================

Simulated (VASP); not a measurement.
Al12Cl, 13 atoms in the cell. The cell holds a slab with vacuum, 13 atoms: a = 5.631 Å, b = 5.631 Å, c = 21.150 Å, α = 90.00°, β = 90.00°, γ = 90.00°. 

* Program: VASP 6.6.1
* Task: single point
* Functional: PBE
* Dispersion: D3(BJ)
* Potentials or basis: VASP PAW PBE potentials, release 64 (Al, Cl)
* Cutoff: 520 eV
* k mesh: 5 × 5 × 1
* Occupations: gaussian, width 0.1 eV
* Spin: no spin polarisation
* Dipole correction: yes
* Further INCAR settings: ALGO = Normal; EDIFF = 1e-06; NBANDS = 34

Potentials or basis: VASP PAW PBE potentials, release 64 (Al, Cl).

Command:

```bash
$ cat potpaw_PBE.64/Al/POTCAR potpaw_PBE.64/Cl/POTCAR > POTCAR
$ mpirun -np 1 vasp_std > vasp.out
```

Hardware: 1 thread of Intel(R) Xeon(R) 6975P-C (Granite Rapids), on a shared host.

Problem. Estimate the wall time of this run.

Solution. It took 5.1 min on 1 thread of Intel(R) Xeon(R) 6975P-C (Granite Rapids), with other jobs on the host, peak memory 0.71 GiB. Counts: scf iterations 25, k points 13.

================

_Brief_
Output each entry exactly. Leave none out.

_Exercise answer_
Simulated (VASP); not a measurement.
Al12Cl, 13 atoms in the cell. The cell holds a slab with vacuum, 13 atoms: a = 5.631 Å, b = 5.631 Å, c = 21.150 Å, α = 90.00°, β = 90.00°, γ = 90.00°. 

* Program: VASP 6.6.1
* Task: single point
* Functional: PBE
* Dispersion: D3(BJ)
* Potentials or basis: VASP PAW PBE potentials, release 64 (Al, Cl)
* Cutoff: 520 eV
* k mesh: 5 × 5 × 1
* Occupations: gaussian, width 0.1 eV
* Spin: no spin polarisation
* Dipole correction: yes
* Further INCAR settings: ALGO = Normal; EDIFF = 1e-06; NBANDS = 34

Potentials or basis: VASP PAW PBE potentials, release 64 (Al, Cl).

Command:

```bash
$ cat potpaw_PBE.64/Al/POTCAR potpaw_PBE.64/Cl/POTCAR > POTCAR
$ mpirun -np 1 vasp_std > vasp.out
```

Hardware: 1 thread of Intel(R) Xeon(R) 6975P-C (Granite Rapids), on a shared host.

Problem. Estimate the wall time of this run.

Solution. It took 5.1 min on 1 thread of Intel(R) Xeon(R) 6975P-C (Granite Rapids), with other jobs on the host, peak memory 0.71 GiB. Counts: scf iterations 25, k points 13.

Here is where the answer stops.